***** Recorded information

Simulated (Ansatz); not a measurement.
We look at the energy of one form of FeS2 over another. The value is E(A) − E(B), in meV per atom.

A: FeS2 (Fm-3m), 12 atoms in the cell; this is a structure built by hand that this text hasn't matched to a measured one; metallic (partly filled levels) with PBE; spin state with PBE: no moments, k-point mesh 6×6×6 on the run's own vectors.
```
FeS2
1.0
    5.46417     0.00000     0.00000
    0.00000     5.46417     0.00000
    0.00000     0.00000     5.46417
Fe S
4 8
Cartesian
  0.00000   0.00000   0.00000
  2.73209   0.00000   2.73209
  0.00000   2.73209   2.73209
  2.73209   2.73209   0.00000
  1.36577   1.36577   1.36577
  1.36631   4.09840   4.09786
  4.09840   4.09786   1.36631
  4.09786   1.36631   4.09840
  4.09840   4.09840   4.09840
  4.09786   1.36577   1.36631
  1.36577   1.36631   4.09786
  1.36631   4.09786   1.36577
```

**********

» **Assigned task**
Return a faithful copy of all the records above.

» **Exercise solution**
Simulated (Ansatz); not a measurement.
We look at the energy of one form of FeS2 over another. The value is E(A) − E(B), in meV per atom.

A: FeS2 (Fm-3m), 12 atoms in the cell; this is a structure built by hand that this text hasn't matched to a measured one; metallic (partly filled levels) with PBE; spin state with PBE: no moments, k-point mesh 6×6×6 on the run's own vectors.
```
FeS2
1.0
    5.46417     0.00000     0.00000
    0.00000     5.46417     0.00000
    0.00000     0.00000     5.46417
Fe S
4 8
Cartesian
  0.00000   0.00000   0.00000
  2.73209   0.00000   2.73209
  0.00000   2.73209   2.73209
  2.73209   2.73209   0.00000
  1.36577   1.36577   1.36577
  1.36631   4.09840   4.09786
  4.09840   4.09786   1.36631
  4.09786   1.36631   4.09840
  4.09840   4.09840   4.09840
  4.09786   1.36577   1.36631
  1.36577   1.36631   4.09786
  1.36631   4.09786   1.36577
```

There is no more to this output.